※

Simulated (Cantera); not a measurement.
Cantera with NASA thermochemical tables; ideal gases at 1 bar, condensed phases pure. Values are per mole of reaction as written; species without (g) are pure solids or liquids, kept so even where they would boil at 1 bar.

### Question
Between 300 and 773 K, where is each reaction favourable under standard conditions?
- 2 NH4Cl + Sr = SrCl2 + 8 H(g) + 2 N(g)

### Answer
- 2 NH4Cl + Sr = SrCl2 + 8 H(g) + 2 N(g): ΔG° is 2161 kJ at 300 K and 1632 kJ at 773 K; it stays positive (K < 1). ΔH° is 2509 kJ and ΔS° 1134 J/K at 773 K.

※

§ Work instruction
Print the listing once more, exactly as it stands above.

§ Exercise output
Simulated (Cantera); not a measurement.
Cantera with NASA thermochemical tables; ideal gases at 1 bar, condensed phases pure. Values are per mole of reaction as written; species without (g) are pure solids or liquids, kept so even where they would boil at 1 bar.

### Question
Between 300 and 773 K, where is each reaction favourable under standard conditions?
- 2 NH4Cl + Sr = SrCl2 + 8 H(g) + 2 N(g)

### Answer
- 2 NH4Cl + Sr = SrCl2 + 8 H(g) + 2 N(g): ΔG° is 2161 kJ at 300 K and 1632 kJ at 773 K; it stays positive (K < 1). ΔH° is 2509 kJ and ΔS° 1134 J/K at 773 K.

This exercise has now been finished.